Brief. Take the entries below and print, exactly, the stretch from the line containing "A self-consistent run" through the line containing "All moments start", both included.

------------------------------------

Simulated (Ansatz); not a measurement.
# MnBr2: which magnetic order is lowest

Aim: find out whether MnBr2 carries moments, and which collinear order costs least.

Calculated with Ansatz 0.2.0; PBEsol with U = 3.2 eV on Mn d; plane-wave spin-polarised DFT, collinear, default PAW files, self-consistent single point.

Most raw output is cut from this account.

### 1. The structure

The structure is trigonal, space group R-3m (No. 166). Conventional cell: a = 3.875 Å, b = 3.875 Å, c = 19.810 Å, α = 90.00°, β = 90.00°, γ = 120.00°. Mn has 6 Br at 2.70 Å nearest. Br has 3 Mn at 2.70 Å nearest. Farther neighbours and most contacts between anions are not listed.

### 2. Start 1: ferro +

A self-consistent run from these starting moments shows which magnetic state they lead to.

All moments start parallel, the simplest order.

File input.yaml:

------------------------------------

Task answer.
A self-consistent run from these starting moments shows which magnetic state they lead to.

All moments start parallel, the simplest order.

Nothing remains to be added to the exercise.